═══

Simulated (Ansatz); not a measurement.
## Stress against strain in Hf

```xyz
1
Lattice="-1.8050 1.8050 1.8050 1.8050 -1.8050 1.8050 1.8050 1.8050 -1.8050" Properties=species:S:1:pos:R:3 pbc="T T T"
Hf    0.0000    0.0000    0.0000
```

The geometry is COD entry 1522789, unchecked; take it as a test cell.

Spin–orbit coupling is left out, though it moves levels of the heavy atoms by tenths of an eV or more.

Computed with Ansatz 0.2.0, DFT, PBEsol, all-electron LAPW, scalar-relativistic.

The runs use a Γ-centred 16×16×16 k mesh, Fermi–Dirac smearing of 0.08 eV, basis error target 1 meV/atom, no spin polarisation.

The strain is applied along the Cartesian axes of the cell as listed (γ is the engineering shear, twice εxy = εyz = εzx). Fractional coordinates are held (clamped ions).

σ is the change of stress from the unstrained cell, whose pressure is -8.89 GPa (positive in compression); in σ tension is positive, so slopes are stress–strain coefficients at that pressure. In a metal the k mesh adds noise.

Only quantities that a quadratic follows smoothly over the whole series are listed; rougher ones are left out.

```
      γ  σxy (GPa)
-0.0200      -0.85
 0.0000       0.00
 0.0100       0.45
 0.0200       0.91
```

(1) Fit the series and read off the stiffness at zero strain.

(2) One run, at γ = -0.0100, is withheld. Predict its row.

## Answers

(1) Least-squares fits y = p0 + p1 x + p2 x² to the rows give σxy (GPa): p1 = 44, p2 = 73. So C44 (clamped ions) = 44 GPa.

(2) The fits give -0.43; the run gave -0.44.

═══

*BRIEF*.
Begin with the first line of the listing and copy exactly through the line that contains "The strain is", please, keeping both ends and leaving out everything after.

*WRITTEN SOLUTION*.
Simulated (Ansatz); not a measurement.
## Stress against strain in Hf

```xyz
1
Lattice="-1.8050 1.8050 1.8050 1.8050 -1.8050 1.8050 1.8050 1.8050 -1.8050" Properties=species:S:1:pos:R:3 pbc="T T T"
Hf    0.0000    0.0000    0.0000
```

The geometry is COD entry 1522789, unchecked; take it as a test cell.

Spin–orbit coupling is left out, though it moves levels of the heavy atoms by tenths of an eV or more.

Computed with Ansatz 0.2.0, DFT, PBEsol, all-electron LAPW, scalar-relativistic.

The runs use a Γ-centred 16×16×16 k mesh, Fermi–Dirac smearing of 0.08 eV, basis error target 1 meV/atom, no spin polarisation.

The strain is applied along the Cartesian axes of the cell as listed (γ is the engineering shear, twice εxy = εyz = εzx). Fractional coordinates are held (clamped ions).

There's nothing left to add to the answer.